**Provided records**
+===+
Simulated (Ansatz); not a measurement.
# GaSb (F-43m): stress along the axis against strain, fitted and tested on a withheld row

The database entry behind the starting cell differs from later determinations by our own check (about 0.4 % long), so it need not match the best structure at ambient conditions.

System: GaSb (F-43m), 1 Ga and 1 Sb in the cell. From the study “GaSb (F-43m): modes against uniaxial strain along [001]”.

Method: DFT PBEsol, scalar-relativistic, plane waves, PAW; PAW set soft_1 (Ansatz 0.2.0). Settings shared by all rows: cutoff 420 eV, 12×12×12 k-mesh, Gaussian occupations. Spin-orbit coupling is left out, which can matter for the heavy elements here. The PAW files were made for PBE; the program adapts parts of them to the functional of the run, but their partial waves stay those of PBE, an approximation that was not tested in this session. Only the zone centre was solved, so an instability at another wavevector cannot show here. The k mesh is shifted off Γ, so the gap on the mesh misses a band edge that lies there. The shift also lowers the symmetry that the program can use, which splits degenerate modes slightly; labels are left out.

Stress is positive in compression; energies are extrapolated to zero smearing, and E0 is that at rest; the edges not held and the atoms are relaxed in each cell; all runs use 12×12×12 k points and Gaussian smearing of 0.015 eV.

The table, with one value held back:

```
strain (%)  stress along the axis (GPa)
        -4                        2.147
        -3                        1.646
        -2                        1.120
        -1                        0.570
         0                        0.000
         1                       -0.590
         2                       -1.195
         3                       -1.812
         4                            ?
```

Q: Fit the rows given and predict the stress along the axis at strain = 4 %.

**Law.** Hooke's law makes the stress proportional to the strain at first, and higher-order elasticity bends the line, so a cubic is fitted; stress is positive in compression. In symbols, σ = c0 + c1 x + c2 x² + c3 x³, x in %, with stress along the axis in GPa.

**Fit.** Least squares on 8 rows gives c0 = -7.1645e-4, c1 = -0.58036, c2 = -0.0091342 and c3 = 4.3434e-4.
+===+

**Required action**
Quote only the stretch of lines that starts the data above and ends with the line containing "The database entry", both included.

**Exercise answer**
Simulated (Ansatz); not a measurement.
# GaSb (F-43m): stress along the axis against strain, fitted and tested on a withheld row

The database entry behind the starting cell differs from later determinations by our own check (about 0.4 % long), so it need not match the best structure at ambient conditions.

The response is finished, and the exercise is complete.